━━━━━━━━
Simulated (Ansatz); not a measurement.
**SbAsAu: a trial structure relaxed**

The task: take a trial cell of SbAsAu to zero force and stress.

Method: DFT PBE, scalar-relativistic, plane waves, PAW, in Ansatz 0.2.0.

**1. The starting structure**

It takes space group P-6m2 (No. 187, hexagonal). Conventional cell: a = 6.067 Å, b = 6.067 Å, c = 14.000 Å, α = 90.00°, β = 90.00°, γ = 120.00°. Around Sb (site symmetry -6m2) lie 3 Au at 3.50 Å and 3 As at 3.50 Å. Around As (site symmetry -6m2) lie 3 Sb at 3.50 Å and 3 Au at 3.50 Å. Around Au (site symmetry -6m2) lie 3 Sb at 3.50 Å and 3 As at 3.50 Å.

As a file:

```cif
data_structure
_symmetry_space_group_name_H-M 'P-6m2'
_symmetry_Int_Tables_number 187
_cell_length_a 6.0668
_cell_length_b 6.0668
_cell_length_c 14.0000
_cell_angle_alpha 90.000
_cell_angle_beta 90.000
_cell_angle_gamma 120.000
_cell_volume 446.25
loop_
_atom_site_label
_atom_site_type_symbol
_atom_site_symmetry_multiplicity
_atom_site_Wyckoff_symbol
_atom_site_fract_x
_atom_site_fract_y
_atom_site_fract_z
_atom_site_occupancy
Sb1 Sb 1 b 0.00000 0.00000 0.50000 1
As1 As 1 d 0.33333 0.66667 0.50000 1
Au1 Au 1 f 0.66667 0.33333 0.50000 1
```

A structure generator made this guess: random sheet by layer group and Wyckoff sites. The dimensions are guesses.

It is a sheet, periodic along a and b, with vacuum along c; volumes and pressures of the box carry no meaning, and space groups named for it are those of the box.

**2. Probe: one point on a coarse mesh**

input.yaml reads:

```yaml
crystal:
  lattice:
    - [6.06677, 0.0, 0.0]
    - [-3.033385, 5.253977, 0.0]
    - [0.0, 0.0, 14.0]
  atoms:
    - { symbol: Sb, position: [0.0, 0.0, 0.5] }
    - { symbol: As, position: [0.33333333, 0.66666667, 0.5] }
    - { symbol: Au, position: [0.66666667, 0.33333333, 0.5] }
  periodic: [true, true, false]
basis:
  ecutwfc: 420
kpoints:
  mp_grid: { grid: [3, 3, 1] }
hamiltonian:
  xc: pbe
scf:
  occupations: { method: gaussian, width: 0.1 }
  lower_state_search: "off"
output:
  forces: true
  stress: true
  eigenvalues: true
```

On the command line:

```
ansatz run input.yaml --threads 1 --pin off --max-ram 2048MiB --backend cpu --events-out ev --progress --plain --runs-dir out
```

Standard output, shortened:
━━━━━━━━

▶ _ASSIGNED TASK_:
When you retype the data above, start at its first line, stop after the line containing "The starting structure**", and leave out everything else.

▶ _ANSWER SPACE_:
Simulated (Ansatz); not a measurement.
**SbAsAu: a trial structure relaxed**

The task: take a trial cell of SbAsAu to zero force and stress.

Method: DFT PBE, scalar-relativistic, plane waves, PAW, in Ansatz 0.2.0.

**1. The starting structure**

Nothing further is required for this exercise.